Task item:
Starting at the first line of the listing below and ending at the line with "### Is this", copy each line exactly.

Provided information:
■ ■ ■ ■

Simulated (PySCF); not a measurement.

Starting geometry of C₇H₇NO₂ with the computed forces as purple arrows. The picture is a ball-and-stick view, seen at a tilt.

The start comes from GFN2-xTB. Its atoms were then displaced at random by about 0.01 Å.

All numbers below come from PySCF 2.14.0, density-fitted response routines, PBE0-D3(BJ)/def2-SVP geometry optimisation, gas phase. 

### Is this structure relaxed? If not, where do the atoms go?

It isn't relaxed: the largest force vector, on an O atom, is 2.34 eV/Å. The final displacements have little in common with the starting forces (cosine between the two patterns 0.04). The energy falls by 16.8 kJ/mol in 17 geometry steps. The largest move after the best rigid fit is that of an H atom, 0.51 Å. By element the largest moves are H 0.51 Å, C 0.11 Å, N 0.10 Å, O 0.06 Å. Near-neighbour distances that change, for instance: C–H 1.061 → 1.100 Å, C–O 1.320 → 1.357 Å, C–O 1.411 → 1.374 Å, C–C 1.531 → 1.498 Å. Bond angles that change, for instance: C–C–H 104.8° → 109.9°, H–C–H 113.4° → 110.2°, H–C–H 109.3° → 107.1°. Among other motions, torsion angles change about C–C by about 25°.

■ ■ ■ ■

Problem solution:
Simulated (PySCF); not a measurement.

Starting geometry of C₇H₇NO₂ with the computed forces as purple arrows. The picture is a ball-and-stick view, seen at a tilt.

The start comes from GFN2-xTB. Its atoms were then displaced at random by about 0.01 Å.

All numbers below come from PySCF 2.14.0, density-fitted response routines, PBE0-D3(BJ)/def2-SVP geometry optimisation, gas phase. 

### Is this structure relaxed? If not, where do the atoms go?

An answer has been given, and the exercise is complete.